WORK INSTRUCTION
The data must be returned in full, with no character altered.

[[ RECORD SET open ]]

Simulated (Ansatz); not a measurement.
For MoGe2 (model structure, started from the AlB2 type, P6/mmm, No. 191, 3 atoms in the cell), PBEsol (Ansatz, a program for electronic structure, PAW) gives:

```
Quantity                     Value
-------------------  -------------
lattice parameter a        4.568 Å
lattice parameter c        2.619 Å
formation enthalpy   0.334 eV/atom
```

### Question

[[ RECORD SET closed ]]

YOUR SOLUTION
Simulated (Ansatz); not a measurement.
For MoGe2 (model structure, started from the AlB2 type, P6/mmm, No. 191, 3 atoms in the cell), PBEsol (Ansatz, a program for electronic structure, PAW) gives:

```
Quantity                     Value
-------------------  -------------
lattice parameter a        4.568 Å
lattice parameter c        2.619 Å
formation enthalpy   0.334 eV/atom
```

### Question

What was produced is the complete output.